● Work request: The complete set of records should be given again verbatim.

====

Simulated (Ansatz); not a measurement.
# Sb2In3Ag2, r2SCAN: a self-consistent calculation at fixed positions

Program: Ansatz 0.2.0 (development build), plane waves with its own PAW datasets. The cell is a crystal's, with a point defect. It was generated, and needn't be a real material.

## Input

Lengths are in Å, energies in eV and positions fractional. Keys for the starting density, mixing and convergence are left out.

====

● Reply:
Simulated (Ansatz); not a measurement.
# Sb2In3Ag2, r2SCAN: a self-consistent calculation at fixed positions

Program: Ansatz 0.2.0 (development build), plane waves with its own PAW datasets. The cell is a crystal's, with a point defect. It was generated, and needn't be a real material.

## Input

Lengths are in Å, energies in eV and positions fractional. Keys for the starting density, mixing and convergence are left out.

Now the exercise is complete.